Study material:

==============================

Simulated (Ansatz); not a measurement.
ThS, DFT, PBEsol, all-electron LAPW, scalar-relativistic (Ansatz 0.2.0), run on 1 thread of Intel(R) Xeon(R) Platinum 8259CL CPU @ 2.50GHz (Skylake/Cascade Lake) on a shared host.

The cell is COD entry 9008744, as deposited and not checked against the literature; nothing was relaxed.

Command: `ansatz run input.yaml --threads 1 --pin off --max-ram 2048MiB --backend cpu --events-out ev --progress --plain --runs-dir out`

==============================

Activity:
The whole listing is to be transcribed exactly.

Your solution:
Simulated (Ansatz); not a measurement.
ThS, DFT, PBEsol, all-electron LAPW, scalar-relativistic (Ansatz 0.2.0), run on 1 thread of Intel(R) Xeon(R) Platinum 8259CL CPU @ 2.50GHz (Skylake/Cascade Lake) on a shared host.

The cell is COD entry 9008744, as deposited and not checked against the literature; nothing was relaxed.

Command: `ansatz run input.yaml --threads 1 --pin off --max-ram 2048MiB --backend cpu --events-out ev --progress --plain --runs-dir out`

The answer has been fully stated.